- ASSIGNMENT -
Below are records; please set down exactly the lines from the first through the one containing "k-point mesh 14×14×14, Fermi-Dirac".

- EXTRACTED DATA -
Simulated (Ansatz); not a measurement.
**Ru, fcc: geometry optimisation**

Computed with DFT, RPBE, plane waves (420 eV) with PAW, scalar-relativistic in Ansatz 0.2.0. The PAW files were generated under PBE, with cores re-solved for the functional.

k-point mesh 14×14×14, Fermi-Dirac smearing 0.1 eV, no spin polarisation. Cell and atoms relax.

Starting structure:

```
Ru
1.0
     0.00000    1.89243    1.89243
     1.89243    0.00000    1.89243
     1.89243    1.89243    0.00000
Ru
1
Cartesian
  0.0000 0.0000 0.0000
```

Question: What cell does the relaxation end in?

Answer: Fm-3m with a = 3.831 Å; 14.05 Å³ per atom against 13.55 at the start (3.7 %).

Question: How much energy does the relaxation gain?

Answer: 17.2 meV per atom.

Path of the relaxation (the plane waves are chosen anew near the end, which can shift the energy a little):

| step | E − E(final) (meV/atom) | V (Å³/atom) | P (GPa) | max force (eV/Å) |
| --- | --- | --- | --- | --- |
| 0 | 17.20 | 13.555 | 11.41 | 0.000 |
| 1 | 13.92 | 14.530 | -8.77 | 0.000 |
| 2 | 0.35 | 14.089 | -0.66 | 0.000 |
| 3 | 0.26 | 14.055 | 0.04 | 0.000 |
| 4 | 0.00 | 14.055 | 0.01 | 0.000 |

- WRITTEN ANSWER -
Simulated (Ansatz); not a measurement.
**Ru, fcc: geometry optimisation**

Computed with DFT, RPBE, plane waves (420 eV) with PAW, scalar-relativistic in Ansatz 0.2.0. The PAW files were generated under PBE, with cores re-solved for the functional.

k-point mesh 14×14×14, Fermi-Dirac smearing 0.1 eV, no spin polarisation. Cell and atoms relax.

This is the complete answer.